Type the records out again in full, exactly.

-------- INFORMATION GIVEN

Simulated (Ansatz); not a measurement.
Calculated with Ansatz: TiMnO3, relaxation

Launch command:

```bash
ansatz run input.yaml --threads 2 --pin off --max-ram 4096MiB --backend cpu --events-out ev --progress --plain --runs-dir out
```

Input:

----------------

#### PROBLEM SOLUTION
Simulated (Ansatz); not a measurement.
Calculated with Ansatz: TiMnO3, relaxation

Launch command:

```bash
ansatz run input.yaml --threads 2 --pin off --max-ram 4096MiB --backend cpu --events-out ev --progress --plain --runs-dir out
```

Input:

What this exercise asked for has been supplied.